INFORMATION:
▼

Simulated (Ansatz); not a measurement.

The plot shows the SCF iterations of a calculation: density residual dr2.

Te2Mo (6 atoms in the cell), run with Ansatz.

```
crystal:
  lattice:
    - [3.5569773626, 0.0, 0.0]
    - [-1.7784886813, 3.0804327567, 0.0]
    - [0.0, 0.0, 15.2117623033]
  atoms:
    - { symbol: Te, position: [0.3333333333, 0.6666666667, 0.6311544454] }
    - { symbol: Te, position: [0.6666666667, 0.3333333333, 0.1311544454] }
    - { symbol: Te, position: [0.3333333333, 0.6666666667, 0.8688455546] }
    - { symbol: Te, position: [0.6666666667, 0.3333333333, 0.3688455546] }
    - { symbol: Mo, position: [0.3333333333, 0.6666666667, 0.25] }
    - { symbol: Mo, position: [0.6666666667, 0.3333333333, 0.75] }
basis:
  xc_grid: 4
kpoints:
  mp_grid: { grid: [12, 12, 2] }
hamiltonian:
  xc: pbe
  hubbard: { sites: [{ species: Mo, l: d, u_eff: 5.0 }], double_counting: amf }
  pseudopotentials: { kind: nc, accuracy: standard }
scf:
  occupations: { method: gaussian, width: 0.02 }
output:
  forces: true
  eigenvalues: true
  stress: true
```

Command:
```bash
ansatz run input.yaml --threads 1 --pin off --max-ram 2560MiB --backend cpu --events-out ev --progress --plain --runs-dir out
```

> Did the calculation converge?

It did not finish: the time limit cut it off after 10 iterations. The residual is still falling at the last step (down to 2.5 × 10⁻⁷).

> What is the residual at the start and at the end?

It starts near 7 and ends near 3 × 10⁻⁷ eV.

▲

WORK TASK: The entries above hold a line with "the calculation converge?" and a later line with "at the end?". Write out exactly those lines and all lines between, nothing more.

ANSWER AREA:
> Did the calculation converge?

It did not finish: the time limit cut it off after 10 iterations. The residual is still falling at the last step (down to 2.5 × 10⁻⁷).

> What is the residual at the start and at the end?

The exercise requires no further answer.